___ EXTRACTED MATERIAL

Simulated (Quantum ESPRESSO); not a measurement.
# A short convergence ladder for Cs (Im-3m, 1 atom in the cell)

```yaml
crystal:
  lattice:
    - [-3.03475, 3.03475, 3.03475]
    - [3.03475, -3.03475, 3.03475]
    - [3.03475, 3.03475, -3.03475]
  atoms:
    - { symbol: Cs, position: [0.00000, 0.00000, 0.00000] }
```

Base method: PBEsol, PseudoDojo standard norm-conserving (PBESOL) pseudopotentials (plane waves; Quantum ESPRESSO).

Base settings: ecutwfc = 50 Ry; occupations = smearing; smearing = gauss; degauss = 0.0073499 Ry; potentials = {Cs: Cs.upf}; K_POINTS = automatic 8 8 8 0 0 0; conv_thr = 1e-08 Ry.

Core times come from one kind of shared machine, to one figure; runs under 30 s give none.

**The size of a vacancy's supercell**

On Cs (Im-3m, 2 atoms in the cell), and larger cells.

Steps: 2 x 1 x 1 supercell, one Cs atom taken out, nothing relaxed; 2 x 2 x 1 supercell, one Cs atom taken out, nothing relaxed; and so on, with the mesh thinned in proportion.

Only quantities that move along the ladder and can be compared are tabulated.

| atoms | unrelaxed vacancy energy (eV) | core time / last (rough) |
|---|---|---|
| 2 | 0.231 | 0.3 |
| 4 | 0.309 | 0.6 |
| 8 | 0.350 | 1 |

______

**EXERCISE:**
Whatever appears in the data above should be set down again exactly.

**WORKED SOLUTION:**
Simulated (Quantum ESPRESSO); not a measurement.
# A short convergence ladder for Cs (Im-3m, 1 atom in the cell)

```yaml
crystal:
  lattice:
    - [-3.03475, 3.03475, 3.03475]
    - [3.03475, -3.03475, 3.03475]
    - [3.03475, 3.03475, -3.03475]
  atoms:
    - { symbol: Cs, position: [0.00000, 0.00000, 0.00000] }
```

Base method: PBEsol, PseudoDojo standard norm-conserving (PBESOL) pseudopotentials (plane waves; Quantum ESPRESSO).

Base settings: ecutwfc = 50 Ry; occupations = smearing; smearing = gauss; degauss = 0.0073499 Ry; potentials = {Cs: Cs.upf}; K_POINTS = automatic 8 8 8 0 0 0; conv_thr = 1e-08 Ry.

Core times come from one kind of shared machine, to one figure; runs under 30 s give none.

**The size of a vacancy's supercell**

On Cs (Im-3m, 2 atoms in the cell), and larger cells.

Steps: 2 x 1 x 1 supercell, one Cs atom taken out, nothing relaxed; 2 x 2 x 1 supercell, one Cs atom taken out, nothing relaxed; and so on, with the mesh thinned in proportion.

Only quantities that move along the ladder and can be compared are tabulated.

| atoms | unrelaxed vacancy energy (eV) | core time / last (rough) |
|---|---|---|
| 2 | 0.231 | 0.3 |
| 4 | 0.309 | 0.6 |
| 8 | 0.350 | 1 |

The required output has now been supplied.